Records provided ->
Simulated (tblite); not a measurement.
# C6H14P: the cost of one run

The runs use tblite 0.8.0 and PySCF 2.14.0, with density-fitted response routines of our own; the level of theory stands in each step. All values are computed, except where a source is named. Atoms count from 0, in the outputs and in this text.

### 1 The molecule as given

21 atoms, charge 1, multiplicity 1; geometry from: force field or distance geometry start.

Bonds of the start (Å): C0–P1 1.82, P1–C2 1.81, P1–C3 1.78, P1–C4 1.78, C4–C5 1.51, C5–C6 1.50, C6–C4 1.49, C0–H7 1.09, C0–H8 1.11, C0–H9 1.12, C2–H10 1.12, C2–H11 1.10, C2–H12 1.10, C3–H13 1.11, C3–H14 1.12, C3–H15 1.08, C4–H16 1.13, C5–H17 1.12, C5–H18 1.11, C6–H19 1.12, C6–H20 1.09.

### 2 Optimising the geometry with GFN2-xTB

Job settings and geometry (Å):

Work item ->
Write the entries out again, exactly and completely.

Response ->
Simulated (tblite); not a measurement.
# C6H14P: the cost of one run

The runs use tblite 0.8.0 and PySCF 2.14.0, with density-fitted response routines of our own; the level of theory stands in each step. All values are computed, except where a source is named. Atoms count from 0, in the outputs and in this text.

### 1 The molecule as given

21 atoms, charge 1, multiplicity 1; geometry from: force field or distance geometry start.

Bonds of the start (Å): C0–P1 1.82, P1–C2 1.81, P1–C3 1.78, P1–C4 1.78, C4–C5 1.51, C5–C6 1.50, C6–C4 1.49, C0–H7 1.09, C0–H8 1.11, C0–H9 1.12, C2–H10 1.12, C2–H11 1.10, C2–H12 1.10, C3–H13 1.11, C3–H14 1.12, C3–H15 1.08, C4–H16 1.13, C5–H17 1.12, C5–H18 1.11, C6–H19 1.12, C6–H20 1.09.

### 2 Optimising the geometry with GFN2-xTB

Job settings and geometry (Å):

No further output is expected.